Assigned task — Of the entries below, return only those lines from the line with "Aim: see how" to the line with "### Step 1. The system as given", exactly, both included.

***** Recorded information

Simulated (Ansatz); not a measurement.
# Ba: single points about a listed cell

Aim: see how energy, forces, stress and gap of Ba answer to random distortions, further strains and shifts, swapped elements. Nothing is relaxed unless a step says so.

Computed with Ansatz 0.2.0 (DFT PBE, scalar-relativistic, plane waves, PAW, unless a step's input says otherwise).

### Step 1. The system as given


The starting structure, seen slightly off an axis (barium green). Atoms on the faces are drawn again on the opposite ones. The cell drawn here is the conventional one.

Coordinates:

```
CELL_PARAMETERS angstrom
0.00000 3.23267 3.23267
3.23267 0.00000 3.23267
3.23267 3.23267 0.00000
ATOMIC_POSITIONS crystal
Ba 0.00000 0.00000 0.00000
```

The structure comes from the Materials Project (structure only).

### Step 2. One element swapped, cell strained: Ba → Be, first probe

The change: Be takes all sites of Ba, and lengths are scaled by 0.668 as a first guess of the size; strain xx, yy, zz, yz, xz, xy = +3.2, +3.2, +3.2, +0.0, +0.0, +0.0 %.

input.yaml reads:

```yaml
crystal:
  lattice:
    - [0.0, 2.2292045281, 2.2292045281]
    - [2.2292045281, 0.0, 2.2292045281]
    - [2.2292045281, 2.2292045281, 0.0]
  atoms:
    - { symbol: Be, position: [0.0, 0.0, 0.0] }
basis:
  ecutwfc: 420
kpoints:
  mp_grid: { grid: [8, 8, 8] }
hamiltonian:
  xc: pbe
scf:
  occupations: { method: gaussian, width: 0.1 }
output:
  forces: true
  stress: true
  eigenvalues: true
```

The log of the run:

**********

Exercise result —
Aim: see how energy, forces, stress and gap of Ba answer to random distortions, further strains and shifts, swapped elements. Nothing is relaxed unless a step says so.

Computed with Ansatz 0.2.0 (DFT PBE, scalar-relativistic, plane waves, PAW, unless a step's input says otherwise).

### Step 1. The system as given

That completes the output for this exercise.